▸ ACTIVITY:
A stretch of the entries below is to be set down exactly, running from the line with "# States across TiC/AlN/TiC" through the line with "The density of", both included, and no other line.

▸ MATERIAL SHOWN:
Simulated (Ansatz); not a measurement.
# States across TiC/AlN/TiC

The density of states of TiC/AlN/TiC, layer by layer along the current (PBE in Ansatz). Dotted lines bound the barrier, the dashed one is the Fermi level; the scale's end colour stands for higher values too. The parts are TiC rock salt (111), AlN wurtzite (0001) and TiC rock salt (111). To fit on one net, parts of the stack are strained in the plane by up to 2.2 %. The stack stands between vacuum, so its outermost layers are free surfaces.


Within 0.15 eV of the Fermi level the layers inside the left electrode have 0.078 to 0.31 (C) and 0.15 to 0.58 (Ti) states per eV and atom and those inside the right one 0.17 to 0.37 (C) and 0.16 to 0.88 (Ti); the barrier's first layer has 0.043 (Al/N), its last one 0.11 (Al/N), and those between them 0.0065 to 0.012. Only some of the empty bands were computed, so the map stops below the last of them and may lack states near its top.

▸ TASK RESPONSE:
# States across TiC/AlN/TiC

The density of states of TiC/AlN/TiC, layer by layer along the current (PBE in Ansatz). Dotted lines bound the barrier, the dashed one is the Fermi level; the scale's end colour stands for higher values too. The parts are TiC rock salt (111), AlN wurtzite (0001) and TiC rock salt (111). To fit on one net, parts of the stack are strained in the plane by up to 2.2 %. The stack stands between vacuum, so its outermost layers are free surfaces.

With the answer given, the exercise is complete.